- [Brief]:
Reproduce the data in full, exactly as it appears.

^^^^^^^^^^^^^^^^

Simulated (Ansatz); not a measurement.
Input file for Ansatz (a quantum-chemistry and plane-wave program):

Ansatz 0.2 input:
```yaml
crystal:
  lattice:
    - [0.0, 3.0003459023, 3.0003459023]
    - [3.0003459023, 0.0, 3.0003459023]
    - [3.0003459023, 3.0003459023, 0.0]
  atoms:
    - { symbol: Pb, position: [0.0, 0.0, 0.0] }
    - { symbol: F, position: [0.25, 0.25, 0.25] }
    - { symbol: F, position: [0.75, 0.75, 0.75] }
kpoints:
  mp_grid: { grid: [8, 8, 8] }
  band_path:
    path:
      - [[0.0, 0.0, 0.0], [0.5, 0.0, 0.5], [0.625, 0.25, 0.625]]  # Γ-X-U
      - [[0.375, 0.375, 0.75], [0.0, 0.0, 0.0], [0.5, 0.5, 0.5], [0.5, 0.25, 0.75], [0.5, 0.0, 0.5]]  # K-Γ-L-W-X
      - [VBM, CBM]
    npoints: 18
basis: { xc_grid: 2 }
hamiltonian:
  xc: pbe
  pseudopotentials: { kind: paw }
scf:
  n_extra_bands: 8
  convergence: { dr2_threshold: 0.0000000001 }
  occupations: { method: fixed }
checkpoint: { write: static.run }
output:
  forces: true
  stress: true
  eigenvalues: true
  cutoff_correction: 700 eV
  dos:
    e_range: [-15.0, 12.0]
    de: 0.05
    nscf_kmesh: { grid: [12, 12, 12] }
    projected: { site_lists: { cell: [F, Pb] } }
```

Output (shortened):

^^^^^^^^^^^^^^^^

- [Answer space]:
Simulated (Ansatz); not a measurement.
Input file for Ansatz (a quantum-chemistry and plane-wave program):

Ansatz 0.2 input:
```yaml
crystal:
  lattice:
    - [0.0, 3.0003459023, 3.0003459023]
    - [3.0003459023, 0.0, 3.0003459023]
    - [3.0003459023, 3.0003459023, 0.0]
  atoms:
    - { symbol: Pb, position: [0.0, 0.0, 0.0] }
    - { symbol: F, position: [0.25, 0.25, 0.25] }
    - { symbol: F, position: [0.75, 0.75, 0.75] }
kpoints:
  mp_grid: { grid: [8, 8, 8] }
  band_path:
    path:
      - [[0.0, 0.0, 0.0], [0.5, 0.0, 0.5], [0.625, 0.25, 0.625]]  # Γ-X-U
      - [[0.375, 0.375, 0.75], [0.0, 0.0, 0.0], [0.5, 0.5, 0.5], [0.5, 0.25, 0.75], [0.5, 0.0, 0.5]]  # K-Γ-L-W-X
      - [VBM, CBM]
    npoints: 18
basis: { xc_grid: 2 }
hamiltonian:
  xc: pbe
  pseudopotentials: { kind: paw }
scf:
  n_extra_bands: 8
  convergence: { dr2_threshold: 0.0000000001 }
  occupations: { method: fixed }
checkpoint: { write: static.run }
output:
  forces: true
  stress: true
  eigenvalues: true
  cutoff_correction: 700 eV
  dos:
    e_range: [-15.0, 12.0]
    de: 0.05
    nscf_kmesh: { grid: [12, 12, 12] }
    projected: { site_lists: { cell: [F, Pb] } }
```

Output (shortened):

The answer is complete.